§ **Work order**: Give the records again exactly, with every character kept.

-----
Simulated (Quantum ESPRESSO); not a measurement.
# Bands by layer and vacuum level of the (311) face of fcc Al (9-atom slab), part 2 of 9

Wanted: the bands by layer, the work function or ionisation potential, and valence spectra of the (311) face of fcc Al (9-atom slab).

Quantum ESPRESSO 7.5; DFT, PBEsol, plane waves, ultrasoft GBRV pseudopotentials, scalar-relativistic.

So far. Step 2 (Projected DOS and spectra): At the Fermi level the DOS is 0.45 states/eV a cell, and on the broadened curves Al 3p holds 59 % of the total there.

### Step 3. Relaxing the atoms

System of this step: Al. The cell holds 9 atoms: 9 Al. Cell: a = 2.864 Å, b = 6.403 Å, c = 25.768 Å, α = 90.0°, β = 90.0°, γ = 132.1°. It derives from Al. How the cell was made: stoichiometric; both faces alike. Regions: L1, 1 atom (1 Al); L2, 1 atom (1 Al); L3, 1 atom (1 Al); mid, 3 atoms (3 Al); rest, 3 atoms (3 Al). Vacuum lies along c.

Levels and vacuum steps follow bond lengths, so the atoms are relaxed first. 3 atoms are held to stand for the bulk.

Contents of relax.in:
-----

§ **Response area**:
Simulated (Quantum ESPRESSO); not a measurement.
# Bands by layer and vacuum level of the (311) face of fcc Al (9-atom slab), part 2 of 9

Wanted: the bands by layer, the work function or ionisation potential, and valence spectra of the (311) face of fcc Al (9-atom slab).

Quantum ESPRESSO 7.5; DFT, PBEsol, plane waves, ultrasoft GBRV pseudopotentials, scalar-relativistic.

So far. Step 2 (Projected DOS and spectra): At the Fermi level the DOS is 0.45 states/eV a cell, and on the broadened curves Al 3p holds 59 % of the total there.

### Step 3. Relaxing the atoms

System of this step: Al. The cell holds 9 atoms: 9 Al. Cell: a = 2.864 Å, b = 6.403 Å, c = 25.768 Å, α = 90.0°, β = 90.0°, γ = 132.1°. It derives from Al. How the cell was made: stoichiometric; both faces alike. Regions: L1, 1 atom (1 Al); L2, 1 atom (1 Al); L3, 1 atom (1 Al); mid, 3 atoms (3 Al); rest, 3 atoms (3 Al). Vacuum lies along c.

Levels and vacuum steps follow bond lengths, so the atoms are relaxed first. 3 atoms are held to stand for the bulk.

Contents of relax.in:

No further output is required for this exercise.